..............................

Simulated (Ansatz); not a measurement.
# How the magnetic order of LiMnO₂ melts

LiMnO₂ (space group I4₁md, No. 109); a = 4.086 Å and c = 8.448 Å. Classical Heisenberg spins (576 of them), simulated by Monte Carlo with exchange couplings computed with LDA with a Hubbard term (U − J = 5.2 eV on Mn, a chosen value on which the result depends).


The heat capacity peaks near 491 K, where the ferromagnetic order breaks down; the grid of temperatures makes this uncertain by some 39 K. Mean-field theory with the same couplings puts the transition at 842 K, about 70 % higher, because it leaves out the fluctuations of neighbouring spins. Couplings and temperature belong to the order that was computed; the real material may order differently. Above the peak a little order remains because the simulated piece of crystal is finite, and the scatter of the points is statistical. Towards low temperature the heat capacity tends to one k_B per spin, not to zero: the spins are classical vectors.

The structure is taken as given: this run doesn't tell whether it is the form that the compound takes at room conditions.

..............................

> **Work order**:
Could you write out the material above exactly as it appears?

> **Reply**:
Simulated (Ansatz); not a measurement.
# How the magnetic order of LiMnO₂ melts

LiMnO₂ (space group I4₁md, No. 109); a = 4.086 Å and c = 8.448 Å. Classical Heisenberg spins (576 of them), simulated by Monte Carlo with exchange couplings computed with LDA with a Hubbard term (U − J = 5.2 eV on Mn, a chosen value on which the result depends).


The heat capacity peaks near 491 K, where the ferromagnetic order breaks down; the grid of temperatures makes this uncertain by some 39 K. Mean-field theory with the same couplings puts the transition at 842 K, about 70 % higher, because it leaves out the fluctuations of neighbouring spins. Couplings and temperature belong to the order that was computed; the real material may order differently. Above the peak a little order remains because the simulated piece of crystal is finite, and the scatter of the points is statistical. Towards low temperature the heat capacity tends to one k_B per spin, not to zero: the spins are classical vectors.

The structure is taken as given: this run doesn't tell whether it is the form that the compound takes at room conditions.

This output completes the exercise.